Extracted entries ->
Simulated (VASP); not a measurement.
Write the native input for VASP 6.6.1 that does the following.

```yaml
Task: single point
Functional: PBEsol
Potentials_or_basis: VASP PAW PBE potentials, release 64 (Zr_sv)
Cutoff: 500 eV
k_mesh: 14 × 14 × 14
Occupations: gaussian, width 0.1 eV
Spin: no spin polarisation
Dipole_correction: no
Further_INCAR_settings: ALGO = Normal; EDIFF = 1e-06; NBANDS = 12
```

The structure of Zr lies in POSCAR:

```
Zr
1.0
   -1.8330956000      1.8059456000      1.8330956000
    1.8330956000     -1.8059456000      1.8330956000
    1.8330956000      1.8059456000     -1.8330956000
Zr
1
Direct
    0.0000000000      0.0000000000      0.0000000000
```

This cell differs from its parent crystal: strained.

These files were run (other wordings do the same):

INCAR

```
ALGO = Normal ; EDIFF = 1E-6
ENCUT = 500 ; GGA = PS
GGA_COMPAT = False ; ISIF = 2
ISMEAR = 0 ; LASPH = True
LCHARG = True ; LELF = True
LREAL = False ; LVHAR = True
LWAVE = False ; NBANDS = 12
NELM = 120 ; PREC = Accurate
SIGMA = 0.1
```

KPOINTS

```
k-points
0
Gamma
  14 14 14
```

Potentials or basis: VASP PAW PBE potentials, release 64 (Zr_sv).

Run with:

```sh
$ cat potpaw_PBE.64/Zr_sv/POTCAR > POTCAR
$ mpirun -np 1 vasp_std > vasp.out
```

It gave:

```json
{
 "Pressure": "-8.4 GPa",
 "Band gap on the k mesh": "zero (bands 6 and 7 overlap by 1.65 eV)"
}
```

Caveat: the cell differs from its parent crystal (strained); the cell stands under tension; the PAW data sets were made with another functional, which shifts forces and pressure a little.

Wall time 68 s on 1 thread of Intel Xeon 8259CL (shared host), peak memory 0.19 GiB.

Task item ->
What is needed is an exact copy of the entries above, from the first line through the line holding "Caveat: the cell", with both of those lines kept; please give nothing else.

Exercise output ->
Simulated (VASP); not a measurement.
Write the native input for VASP 6.6.1 that does the following.

```yaml
Task: single point
Functional: PBEsol
Potentials_or_basis: VASP PAW PBE potentials, release 64 (Zr_sv)
Cutoff: 500 eV
k_mesh: 14 × 14 × 14
Occupations: gaussian, width 0.1 eV
Spin: no spin polarisation
Dipole_correction: no
Further_INCAR_settings: ALGO = Normal; EDIFF = 1e-06; NBANDS = 12
```

The structure of Zr lies in POSCAR:

```
Zr
1.0
   -1.8330956000      1.8059456000      1.8330956000
    1.8330956000     -1.8059456000      1.8330956000
    1.8330956000      1.8059456000     -1.8330956000
Zr
1
Direct
    0.0000000000      0.0000000000      0.0000000000
```

This cell differs from its parent crystal: strained.

These files were run (other wordings do the same):

INCAR

```
ALGO = Normal ; EDIFF = 1E-6
ENCUT = 500 ; GGA = PS
GGA_COMPAT = False ; ISIF = 2
ISMEAR = 0 ; LASPH = True
LCHARG = True ; LELF = True
LREAL = False ; LVHAR = True
LWAVE = False ; NBANDS = 12
NELM = 120 ; PREC = Accurate
SIGMA = 0.1
```

KPOINTS

```
k-points
0
Gamma
  14 14 14
```

Potentials or basis: VASP PAW PBE potentials, release 64 (Zr_sv).

Run with:

```sh
$ cat potpaw_PBE.64/Zr_sv/POTCAR > POTCAR
$ mpirun -np 1 vasp_std > vasp.out
```

It gave:

```json
{
 "Pressure": "-8.4 GPa",
 "Band gap on the k mesh": "zero (bands 6 and 7 overlap by 1.65 eV)"
}
```

Caveat: the cell differs from its parent crystal (strained); the cell stands under tension; the PAW data sets were made with another functional, which shifts forces and pressure a little.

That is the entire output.